#### [Brief]
Output, word for word, every line from the start of the listing down to and including the line that contains "Task: How long"; include nothing else.

[Records provided — start]
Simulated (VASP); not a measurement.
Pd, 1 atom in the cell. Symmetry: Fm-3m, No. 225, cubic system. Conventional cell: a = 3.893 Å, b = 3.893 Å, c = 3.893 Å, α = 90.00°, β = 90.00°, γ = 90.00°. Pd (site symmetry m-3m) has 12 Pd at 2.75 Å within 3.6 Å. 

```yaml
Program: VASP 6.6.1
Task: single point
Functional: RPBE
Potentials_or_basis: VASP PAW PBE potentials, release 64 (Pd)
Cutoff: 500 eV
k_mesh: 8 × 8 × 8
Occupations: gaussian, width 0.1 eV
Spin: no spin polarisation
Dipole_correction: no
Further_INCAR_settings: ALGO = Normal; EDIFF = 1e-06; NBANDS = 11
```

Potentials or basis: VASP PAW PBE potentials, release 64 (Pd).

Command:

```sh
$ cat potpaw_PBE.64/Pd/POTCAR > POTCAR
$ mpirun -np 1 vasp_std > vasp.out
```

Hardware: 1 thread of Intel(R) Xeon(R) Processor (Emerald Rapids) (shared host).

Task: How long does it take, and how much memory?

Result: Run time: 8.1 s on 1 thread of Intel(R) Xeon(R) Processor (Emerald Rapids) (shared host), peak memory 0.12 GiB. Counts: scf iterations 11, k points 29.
[Records provided — finish]

#### [Written answer]
Simulated (VASP); not a measurement.
Pd, 1 atom in the cell. Symmetry: Fm-3m, No. 225, cubic system. Conventional cell: a = 3.893 Å, b = 3.893 Å, c = 3.893 Å, α = 90.00°, β = 90.00°, γ = 90.00°. Pd (site symmetry m-3m) has 12 Pd at 2.75 Å within 3.6 Å. 

```yaml
Program: VASP 6.6.1
Task: single point
Functional: RPBE
Potentials_or_basis: VASP PAW PBE potentials, release 64 (Pd)
Cutoff: 500 eV
k_mesh: 8 × 8 × 8
Occupations: gaussian, width 0.1 eV
Spin: no spin polarisation
Dipole_correction: no
Further_INCAR_settings: ALGO = Normal; EDIFF = 1e-06; NBANDS = 11
```

Potentials or basis: VASP PAW PBE potentials, release 64 (Pd).

Command:

```sh
$ cat potpaw_PBE.64/Pd/POTCAR > POTCAR
$ mpirun -np 1 vasp_std > vasp.out
```

Hardware: 1 thread of Intel(R) Xeon(R) Processor (Emerald Rapids) (shared host).

Task: How long does it take, and how much memory?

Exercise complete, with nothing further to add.